• _Requirement_
Return the lines of the data below exactly. Start at the first and end with the line containing "Q: Estimate time, memory and problem size.".

• _Dataset records_
-*-*-
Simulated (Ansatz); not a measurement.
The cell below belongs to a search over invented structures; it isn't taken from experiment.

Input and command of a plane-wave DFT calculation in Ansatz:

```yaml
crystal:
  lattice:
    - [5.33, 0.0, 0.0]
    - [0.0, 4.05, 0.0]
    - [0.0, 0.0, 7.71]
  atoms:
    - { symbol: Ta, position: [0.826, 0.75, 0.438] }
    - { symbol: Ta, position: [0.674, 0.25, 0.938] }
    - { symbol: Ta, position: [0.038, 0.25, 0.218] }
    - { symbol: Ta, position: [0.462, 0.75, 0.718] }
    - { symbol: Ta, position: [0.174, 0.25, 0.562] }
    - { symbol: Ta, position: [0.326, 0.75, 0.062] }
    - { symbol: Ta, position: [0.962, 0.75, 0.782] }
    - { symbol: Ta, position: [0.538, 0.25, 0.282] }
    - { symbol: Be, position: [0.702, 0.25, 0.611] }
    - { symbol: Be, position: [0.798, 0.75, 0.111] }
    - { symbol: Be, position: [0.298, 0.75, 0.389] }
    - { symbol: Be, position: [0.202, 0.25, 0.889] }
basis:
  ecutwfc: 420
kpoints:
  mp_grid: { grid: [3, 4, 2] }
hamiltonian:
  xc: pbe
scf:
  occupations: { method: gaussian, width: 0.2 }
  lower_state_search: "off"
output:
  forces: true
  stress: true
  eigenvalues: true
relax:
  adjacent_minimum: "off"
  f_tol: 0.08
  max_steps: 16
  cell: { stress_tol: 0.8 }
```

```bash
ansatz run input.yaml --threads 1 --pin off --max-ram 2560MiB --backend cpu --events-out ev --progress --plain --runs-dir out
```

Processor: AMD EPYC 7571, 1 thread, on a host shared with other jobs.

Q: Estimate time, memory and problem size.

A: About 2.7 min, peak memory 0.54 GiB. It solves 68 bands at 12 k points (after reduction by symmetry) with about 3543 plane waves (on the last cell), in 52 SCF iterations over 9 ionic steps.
-*-*-

• _Exercise response_
Simulated (Ansatz); not a measurement.
The cell below belongs to a search over invented structures; it isn't taken from experiment.

Input and command of a plane-wave DFT calculation in Ansatz:

```yaml
crystal:
  lattice:
    - [5.33, 0.0, 0.0]
    - [0.0, 4.05, 0.0]
    - [0.0, 0.0, 7.71]
  atoms:
    - { symbol: Ta, position: [0.826, 0.75, 0.438] }
    - { symbol: Ta, position: [0.674, 0.25, 0.938] }
    - { symbol: Ta, position: [0.038, 0.25, 0.218] }
    - { symbol: Ta, position: [0.462, 0.75, 0.718] }
    - { symbol: Ta, position: [0.174, 0.25, 0.562] }
    - { symbol: Ta, position: [0.326, 0.75, 0.062] }
    - { symbol: Ta, position: [0.962, 0.75, 0.782] }
    - { symbol: Ta, position: [0.538, 0.25, 0.282] }
    - { symbol: Be, position: [0.702, 0.25, 0.611] }
    - { symbol: Be, position: [0.798, 0.75, 0.111] }
    - { symbol: Be, position: [0.298, 0.75, 0.389] }
    - { symbol: Be, position: [0.202, 0.25, 0.889] }
basis:
  ecutwfc: 420
kpoints:
  mp_grid: { grid: [3, 4, 2] }
hamiltonian:
  xc: pbe
scf:
  occupations: { method: gaussian, width: 0.2 }
  lower_state_search: "off"
output:
  forces: true
  stress: true
  eigenvalues: true
relax:
  adjacent_minimum: "off"
  f_tol: 0.08
  max_steps: 16
  cell: { stress_tol: 0.8 }
```

```bash
ansatz run input.yaml --threads 1 --pin off --max-ram 2560MiB --backend cpu --events-out ev --progress --plain --runs-dir out
```

Processor: AMD EPYC 7571, 1 thread, on a host shared with other jobs.

Q: Estimate time, memory and problem size.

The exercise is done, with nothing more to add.